### REQUIREMENT
Only the lines below starting at the one that contains "## Changing the Hamiltonian for CaSe" and ending at the one that contains "Structure from Materials" are to be reproduced, exactly and with both ends kept.

BEGIN THE DATA

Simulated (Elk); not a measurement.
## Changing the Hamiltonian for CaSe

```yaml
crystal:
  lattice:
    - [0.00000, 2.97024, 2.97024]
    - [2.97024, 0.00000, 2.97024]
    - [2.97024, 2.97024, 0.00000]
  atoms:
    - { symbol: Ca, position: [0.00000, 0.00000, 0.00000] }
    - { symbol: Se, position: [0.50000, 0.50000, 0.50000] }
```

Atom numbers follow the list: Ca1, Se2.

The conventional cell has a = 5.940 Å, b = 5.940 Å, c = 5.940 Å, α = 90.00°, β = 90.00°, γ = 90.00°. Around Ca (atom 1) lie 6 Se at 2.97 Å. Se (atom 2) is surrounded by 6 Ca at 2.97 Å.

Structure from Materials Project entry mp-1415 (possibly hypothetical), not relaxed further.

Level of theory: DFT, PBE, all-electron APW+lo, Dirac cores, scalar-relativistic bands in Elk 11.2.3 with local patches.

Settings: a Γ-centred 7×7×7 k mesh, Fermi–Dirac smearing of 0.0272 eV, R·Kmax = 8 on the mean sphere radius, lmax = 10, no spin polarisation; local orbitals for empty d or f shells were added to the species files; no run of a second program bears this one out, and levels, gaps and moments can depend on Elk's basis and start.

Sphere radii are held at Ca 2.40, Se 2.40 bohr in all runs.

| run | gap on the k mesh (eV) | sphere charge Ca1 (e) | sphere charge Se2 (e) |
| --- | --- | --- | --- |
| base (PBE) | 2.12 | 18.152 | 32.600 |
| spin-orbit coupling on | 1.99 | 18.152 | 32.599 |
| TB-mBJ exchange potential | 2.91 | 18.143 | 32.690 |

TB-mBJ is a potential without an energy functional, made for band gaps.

END THE DATA

### TASK SOLUTION
## Changing the Hamiltonian for CaSe

```yaml
crystal:
  lattice:
    - [0.00000, 2.97024, 2.97024]
    - [2.97024, 0.00000, 2.97024]
    - [2.97024, 2.97024, 0.00000]
  atoms:
    - { symbol: Ca, position: [0.00000, 0.00000, 0.00000] }
    - { symbol: Se, position: [0.50000, 0.50000, 0.50000] }
```

Atom numbers follow the list: Ca1, Se2.

The conventional cell has a = 5.940 Å, b = 5.940 Å, c = 5.940 Å, α = 90.00°, β = 90.00°, γ = 90.00°. Around Ca (atom 1) lie 6 Se at 2.97 Å. Se (atom 2) is surrounded by 6 Ca at 2.97 Å.

Structure from Materials Project entry mp-1415 (possibly hypothetical), not relaxed further.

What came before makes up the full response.